((

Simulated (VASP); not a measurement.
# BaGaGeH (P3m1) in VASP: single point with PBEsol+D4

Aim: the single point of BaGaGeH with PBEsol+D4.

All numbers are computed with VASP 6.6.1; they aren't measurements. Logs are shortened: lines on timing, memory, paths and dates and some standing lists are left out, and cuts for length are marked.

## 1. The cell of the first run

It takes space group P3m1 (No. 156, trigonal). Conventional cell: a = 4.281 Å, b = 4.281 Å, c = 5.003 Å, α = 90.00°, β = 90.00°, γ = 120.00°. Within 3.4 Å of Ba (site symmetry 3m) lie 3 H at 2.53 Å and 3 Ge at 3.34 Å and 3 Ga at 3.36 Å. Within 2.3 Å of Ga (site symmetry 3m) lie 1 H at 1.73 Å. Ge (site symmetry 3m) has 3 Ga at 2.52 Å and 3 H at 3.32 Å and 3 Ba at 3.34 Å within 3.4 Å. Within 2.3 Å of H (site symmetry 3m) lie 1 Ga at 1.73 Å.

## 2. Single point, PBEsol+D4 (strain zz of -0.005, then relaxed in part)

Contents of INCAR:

))

EXERCISE
Each line above should be copied exactly, with no line missing.

RESULT
Simulated (VASP); not a measurement.
# BaGaGeH (P3m1) in VASP: single point with PBEsol+D4

Aim: the single point of BaGaGeH with PBEsol+D4.

All numbers are computed with VASP 6.6.1; they aren't measurements. Logs are shortened: lines on timing, memory, paths and dates and some standing lists are left out, and cuts for length are marked.

## 1. The cell of the first run

It takes space group P3m1 (No. 156, trigonal). Conventional cell: a = 4.281 Å, b = 4.281 Å, c = 5.003 Å, α = 90.00°, β = 90.00°, γ = 120.00°. Within 3.4 Å of Ba (site symmetry 3m) lie 3 H at 2.53 Å and 3 Ge at 3.34 Å and 3 Ga at 3.36 Å. Within 2.3 Å of Ga (site symmetry 3m) lie 1 H at 1.73 Å. Ge (site symmetry 3m) has 3 Ga at 2.52 Å and 3 H at 3.32 Å and 3 Ba at 3.34 Å within 3.4 Å. Within 2.3 Å of H (site symmetry 3m) lie 1 Ga at 1.73 Å.

## 2. Single point, PBEsol+D4 (strain zz of -0.005, then relaxed in part)

Contents of INCAR:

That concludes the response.